◆ WORK REQUEST: Repeat the records exactly. Every line must match.

┌──

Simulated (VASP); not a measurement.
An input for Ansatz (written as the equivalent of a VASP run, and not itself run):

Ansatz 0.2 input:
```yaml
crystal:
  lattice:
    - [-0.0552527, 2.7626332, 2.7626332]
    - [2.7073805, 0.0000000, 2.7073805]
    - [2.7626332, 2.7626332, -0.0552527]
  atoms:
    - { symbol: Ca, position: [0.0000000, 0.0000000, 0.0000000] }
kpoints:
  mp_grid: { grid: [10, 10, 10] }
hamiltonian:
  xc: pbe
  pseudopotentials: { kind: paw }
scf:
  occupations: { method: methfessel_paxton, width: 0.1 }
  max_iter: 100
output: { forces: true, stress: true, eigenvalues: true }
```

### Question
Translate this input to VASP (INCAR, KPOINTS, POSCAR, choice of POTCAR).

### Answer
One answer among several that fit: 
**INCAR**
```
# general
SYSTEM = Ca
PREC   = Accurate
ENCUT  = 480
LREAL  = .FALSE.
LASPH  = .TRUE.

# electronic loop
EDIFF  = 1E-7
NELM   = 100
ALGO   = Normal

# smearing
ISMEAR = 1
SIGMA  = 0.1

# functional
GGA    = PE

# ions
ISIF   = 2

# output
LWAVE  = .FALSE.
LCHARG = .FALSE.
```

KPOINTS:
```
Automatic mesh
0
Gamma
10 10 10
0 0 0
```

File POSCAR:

└──

◆ SOLUTION:
Simulated (VASP); not a measurement.
An input for Ansatz (written as the equivalent of a VASP run, and not itself run):

Ansatz 0.2 input:
```yaml
crystal:
  lattice:
    - [-0.0552527, 2.7626332, 2.7626332]
    - [2.7073805, 0.0000000, 2.7073805]
    - [2.7626332, 2.7626332, -0.0552527]
  atoms:
    - { symbol: Ca, position: [0.0000000, 0.0000000, 0.0000000] }
kpoints:
  mp_grid: { grid: [10, 10, 10] }
hamiltonian:
  xc: pbe
  pseudopotentials: { kind: paw }
scf:
  occupations: { method: methfessel_paxton, width: 0.1 }
  max_iter: 100
output: { forces: true, stress: true, eigenvalues: true }
```

### Question
Translate this input to VASP (INCAR, KPOINTS, POSCAR, choice of POTCAR).

### Answer
One answer among several that fit: 
**INCAR**
```
# general
SYSTEM = Ca
PREC   = Accurate
ENCUT  = 480
LREAL  = .FALSE.
LASPH  = .TRUE.

# electronic loop
EDIFF  = 1E-7
NELM   = 100
ALGO   = Normal

# smearing
ISMEAR = 1
SIGMA  = 0.1

# functional
GGA    = PE

# ions
ISIF   = 2

# output
LWAVE  = .FALSE.
LCHARG = .FALSE.
```

KPOINTS:
```
Automatic mesh
0
Gamma
10 10 10
0 0 0
```

File POSCAR:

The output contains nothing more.